Entries supplied:
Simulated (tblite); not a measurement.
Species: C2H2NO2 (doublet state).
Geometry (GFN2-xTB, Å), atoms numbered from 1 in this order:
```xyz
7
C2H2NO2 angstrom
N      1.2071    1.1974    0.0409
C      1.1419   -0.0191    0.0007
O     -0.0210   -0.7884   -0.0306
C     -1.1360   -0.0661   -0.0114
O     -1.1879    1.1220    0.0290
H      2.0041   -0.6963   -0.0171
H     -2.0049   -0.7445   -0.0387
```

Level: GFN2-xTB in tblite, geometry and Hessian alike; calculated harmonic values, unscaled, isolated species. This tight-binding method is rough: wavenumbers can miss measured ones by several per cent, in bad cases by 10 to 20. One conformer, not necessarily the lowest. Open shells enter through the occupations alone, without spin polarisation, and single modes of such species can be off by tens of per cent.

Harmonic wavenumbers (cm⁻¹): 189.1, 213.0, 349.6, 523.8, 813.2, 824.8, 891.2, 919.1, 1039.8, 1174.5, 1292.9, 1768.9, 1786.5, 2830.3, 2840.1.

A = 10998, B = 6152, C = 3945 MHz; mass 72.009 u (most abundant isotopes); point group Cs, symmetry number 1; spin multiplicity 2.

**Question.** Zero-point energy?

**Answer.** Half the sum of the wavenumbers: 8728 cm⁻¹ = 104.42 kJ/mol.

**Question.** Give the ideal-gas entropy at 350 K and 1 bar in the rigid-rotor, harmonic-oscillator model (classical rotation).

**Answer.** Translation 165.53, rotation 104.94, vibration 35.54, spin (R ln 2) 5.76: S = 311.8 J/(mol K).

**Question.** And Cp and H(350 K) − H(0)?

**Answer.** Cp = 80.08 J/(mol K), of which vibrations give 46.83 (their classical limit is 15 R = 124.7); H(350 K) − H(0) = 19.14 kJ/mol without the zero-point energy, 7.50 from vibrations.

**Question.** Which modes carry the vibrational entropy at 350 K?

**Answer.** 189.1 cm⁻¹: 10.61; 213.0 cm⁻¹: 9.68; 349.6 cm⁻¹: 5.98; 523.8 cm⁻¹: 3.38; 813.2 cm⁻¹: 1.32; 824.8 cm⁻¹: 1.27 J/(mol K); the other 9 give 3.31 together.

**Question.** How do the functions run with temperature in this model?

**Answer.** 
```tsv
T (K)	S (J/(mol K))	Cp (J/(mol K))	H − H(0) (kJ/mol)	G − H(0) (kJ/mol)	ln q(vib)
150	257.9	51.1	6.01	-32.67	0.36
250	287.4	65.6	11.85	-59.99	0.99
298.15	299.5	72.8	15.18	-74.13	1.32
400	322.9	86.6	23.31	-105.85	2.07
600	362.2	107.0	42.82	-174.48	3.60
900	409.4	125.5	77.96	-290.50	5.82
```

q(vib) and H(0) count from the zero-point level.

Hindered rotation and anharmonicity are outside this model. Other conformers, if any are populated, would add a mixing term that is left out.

Task item: Would you set down, word for word, the lines from the opening of the entries above through the line with "entropy at 350 K?", both included, and no others?

Response:
Simulated (tblite); not a measurement.
Species: C2H2NO2 (doublet state).
Geometry (GFN2-xTB, Å), atoms numbered from 1 in this order:
```xyz
7
C2H2NO2 angstrom
N      1.2071    1.1974    0.0409
C      1.1419   -0.0191    0.0007
O     -0.0210   -0.7884   -0.0306
C     -1.1360   -0.0661   -0.0114
O     -1.1879    1.1220    0.0290
H      2.0041   -0.6963   -0.0171
H     -2.0049   -0.7445   -0.0387
```

Level: GFN2-xTB in tblite, geometry and Hessian alike; calculated harmonic values, unscaled, isolated species. This tight-binding method is rough: wavenumbers can miss measured ones by several per cent, in bad cases by 10 to 20. One conformer, not necessarily the lowest. Open shells enter through the occupations alone, without spin polarisation, and single modes of such species can be off by tens of per cent.

Harmonic wavenumbers (cm⁻¹): 189.1, 213.0, 349.6, 523.8, 813.2, 824.8, 891.2, 919.1, 1039.8, 1174.5, 1292.9, 1768.9, 1786.5, 2830.3, 2840.1.

A = 10998, B = 6152, C = 3945 MHz; mass 72.009 u (most abundant isotopes); point group Cs, symmetry number 1; spin multiplicity 2.

**Question.** Zero-point energy?

**Answer.** Half the sum of the wavenumbers: 8728 cm⁻¹ = 104.42 kJ/mol.

**Question.** Give the ideal-gas entropy at 350 K and 1 bar in the rigid-rotor, harmonic-oscillator model (classical rotation).

**Answer.** Translation 165.53, rotation 104.94, vibration 35.54, spin (R ln 2) 5.76: S = 311.8 J/(mol K).

**Question.** And Cp and H(350 K) − H(0)?

**Answer.** Cp = 80.08 J/(mol K), of which vibrations give 46.83 (their classical limit is 15 R = 124.7); H(350 K) − H(0) = 19.14 kJ/mol without the zero-point energy, 7.50 from vibrations.

**Question.** Which modes carry the vibrational entropy at 350 K?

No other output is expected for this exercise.